#### ACTIVITY
Reproduce the entries. Match every word.

——

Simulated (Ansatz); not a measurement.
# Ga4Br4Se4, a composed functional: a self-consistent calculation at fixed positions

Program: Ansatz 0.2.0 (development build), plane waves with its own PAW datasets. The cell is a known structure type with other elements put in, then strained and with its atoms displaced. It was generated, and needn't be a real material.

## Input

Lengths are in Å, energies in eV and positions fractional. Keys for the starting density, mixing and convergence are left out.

——

#### REPLY
Simulated (Ansatz); not a measurement.
# Ga4Br4Se4, a composed functional: a self-consistent calculation at fixed positions

Program: Ansatz 0.2.0 (development build), plane waves with its own PAW datasets. The cell is a known structure type with other elements put in, then strained and with its atoms displaced. It was generated, and needn't be a real material.

## Input

Lengths are in Å, energies in eV and positions fractional. Keys for the starting density, mixing and convergence are left out.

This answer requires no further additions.